● **SUPPLIED ENTRIES**:
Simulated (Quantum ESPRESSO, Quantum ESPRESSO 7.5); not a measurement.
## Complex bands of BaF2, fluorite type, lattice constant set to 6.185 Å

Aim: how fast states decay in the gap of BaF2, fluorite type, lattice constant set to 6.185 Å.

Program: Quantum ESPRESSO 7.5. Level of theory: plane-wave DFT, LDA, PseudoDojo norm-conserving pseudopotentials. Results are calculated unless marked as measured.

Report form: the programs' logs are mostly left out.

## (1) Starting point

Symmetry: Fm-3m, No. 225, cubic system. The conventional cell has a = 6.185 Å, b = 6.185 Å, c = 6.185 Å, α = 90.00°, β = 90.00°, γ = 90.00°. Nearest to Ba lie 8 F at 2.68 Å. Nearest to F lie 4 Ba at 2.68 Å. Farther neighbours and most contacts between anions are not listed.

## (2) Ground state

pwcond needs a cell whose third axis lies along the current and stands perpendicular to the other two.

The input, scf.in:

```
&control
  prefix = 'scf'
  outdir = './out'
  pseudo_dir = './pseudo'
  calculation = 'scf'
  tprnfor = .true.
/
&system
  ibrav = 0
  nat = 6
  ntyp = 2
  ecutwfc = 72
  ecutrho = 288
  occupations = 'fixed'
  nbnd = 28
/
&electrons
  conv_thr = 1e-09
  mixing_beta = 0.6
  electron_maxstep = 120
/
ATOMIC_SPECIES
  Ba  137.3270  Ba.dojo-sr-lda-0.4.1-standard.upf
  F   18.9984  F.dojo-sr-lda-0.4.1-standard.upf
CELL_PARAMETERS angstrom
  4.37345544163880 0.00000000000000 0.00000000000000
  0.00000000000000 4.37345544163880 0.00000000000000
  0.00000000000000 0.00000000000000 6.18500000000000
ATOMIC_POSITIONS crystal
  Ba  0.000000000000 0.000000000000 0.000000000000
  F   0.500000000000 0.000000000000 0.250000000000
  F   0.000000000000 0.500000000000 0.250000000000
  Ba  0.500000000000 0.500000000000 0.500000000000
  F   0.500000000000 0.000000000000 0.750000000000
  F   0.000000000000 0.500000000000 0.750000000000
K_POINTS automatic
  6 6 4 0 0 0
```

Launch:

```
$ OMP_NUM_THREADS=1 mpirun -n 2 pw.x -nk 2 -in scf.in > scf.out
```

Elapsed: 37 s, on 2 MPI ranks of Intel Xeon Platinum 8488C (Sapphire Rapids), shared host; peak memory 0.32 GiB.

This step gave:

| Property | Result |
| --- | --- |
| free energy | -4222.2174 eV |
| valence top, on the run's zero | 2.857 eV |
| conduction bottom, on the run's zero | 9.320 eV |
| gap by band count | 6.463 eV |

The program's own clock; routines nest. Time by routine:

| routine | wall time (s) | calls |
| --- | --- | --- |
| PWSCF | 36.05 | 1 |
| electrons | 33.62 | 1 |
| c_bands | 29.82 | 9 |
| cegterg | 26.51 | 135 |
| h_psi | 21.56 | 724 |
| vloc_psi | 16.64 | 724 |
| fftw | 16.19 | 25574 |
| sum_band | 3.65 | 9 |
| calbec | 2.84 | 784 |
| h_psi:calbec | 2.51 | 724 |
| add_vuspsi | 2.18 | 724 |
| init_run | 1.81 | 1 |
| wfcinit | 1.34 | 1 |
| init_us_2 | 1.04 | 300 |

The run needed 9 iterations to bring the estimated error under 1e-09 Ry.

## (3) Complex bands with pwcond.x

● **BRIEF**: Extract from the records above the lines from the one containing "1.04 | 300 |" to the one containing "The run needed", both lines included, exactly as they appear and with nothing else.

● **WRITTEN RESPONSE**:
| init_us_2 | 1.04 | 300 |

The run needed 9 iterations to bring the estimated error under 1e-09 Ry.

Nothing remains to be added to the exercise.